▶ Recorded information
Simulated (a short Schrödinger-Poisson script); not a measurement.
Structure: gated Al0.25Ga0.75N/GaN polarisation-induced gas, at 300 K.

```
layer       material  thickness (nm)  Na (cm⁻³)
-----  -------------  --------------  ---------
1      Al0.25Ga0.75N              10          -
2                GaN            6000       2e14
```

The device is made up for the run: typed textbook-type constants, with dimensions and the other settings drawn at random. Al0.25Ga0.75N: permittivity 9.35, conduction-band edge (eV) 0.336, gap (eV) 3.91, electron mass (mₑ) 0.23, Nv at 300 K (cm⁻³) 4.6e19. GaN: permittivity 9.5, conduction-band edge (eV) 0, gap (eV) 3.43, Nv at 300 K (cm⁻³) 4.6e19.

▶ Requirement
Set all of the entries down again, exactly as they were given.

▶ Task output
Simulated (a short Schrödinger-Poisson script); not a measurement.
Structure: gated Al0.25Ga0.75N/GaN polarisation-induced gas, at 300 K.

```
layer       material  thickness (nm)  Na (cm⁻³)
-----  -------------  --------------  ---------
1      Al0.25Ga0.75N              10          -
2                GaN            6000       2e14
```

The device is made up for the run: typed textbook-type constants, with dimensions and the other settings drawn at random. Al0.25Ga0.75N: permittivity 9.35, conduction-band edge (eV) 0.336, gap (eV) 3.91, electron mass (mₑ) 0.23, Nv at 300 K (cm⁻³) 4.6e19. GaN: permittivity 9.5, conduction-band edge (eV) 0, gap (eV) 3.43, Nv at 300 K (cm⁻³) 4.6e19.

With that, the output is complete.